_DATA SHOWN_:
-------------------------
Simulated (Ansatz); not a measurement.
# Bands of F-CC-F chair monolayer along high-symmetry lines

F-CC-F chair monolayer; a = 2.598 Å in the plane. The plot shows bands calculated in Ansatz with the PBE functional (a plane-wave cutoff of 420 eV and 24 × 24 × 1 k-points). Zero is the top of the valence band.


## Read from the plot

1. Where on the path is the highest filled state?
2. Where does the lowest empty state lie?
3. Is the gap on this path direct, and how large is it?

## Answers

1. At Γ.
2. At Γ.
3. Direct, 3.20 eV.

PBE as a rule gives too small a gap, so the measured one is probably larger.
-------------------------

_REQUIRED ACTION_: Starting with the first line of the listing, output each line exactly until you have included the one containing "3. Direct, 3.20 eV.".

_TASK RESULT_:
Simulated (Ansatz); not a measurement.
# Bands of F-CC-F chair monolayer along high-symmetry lines

F-CC-F chair monolayer; a = 2.598 Å in the plane. The plot shows bands calculated in Ansatz with the PBE functional (a plane-wave cutoff of 420 eV and 24 × 24 × 1 k-points). Zero is the top of the valence band.


## Read from the plot

1. Where on the path is the highest filled state?
2. Where does the lowest empty state lie?
3. Is the gap on this path direct, and how large is it?

## Answers

1. At Γ.
2. At Γ.
3. Direct, 3.20 eV.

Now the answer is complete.